→ Requirement
Beginning with the first line of the material, set down each line exactly as written, up to and including the line with "# Zn2Te2N4H7, PBE: a".

→ Dataset excerpts
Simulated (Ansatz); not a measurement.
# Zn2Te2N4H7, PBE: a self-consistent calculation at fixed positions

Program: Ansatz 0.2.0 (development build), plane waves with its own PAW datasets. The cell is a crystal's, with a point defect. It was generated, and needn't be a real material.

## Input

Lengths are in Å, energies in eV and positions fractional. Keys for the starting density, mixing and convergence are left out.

→ Response box
Simulated (Ansatz); not a measurement.
# Zn2Te2N4H7, PBE: a self-consistent calculation at fixed positions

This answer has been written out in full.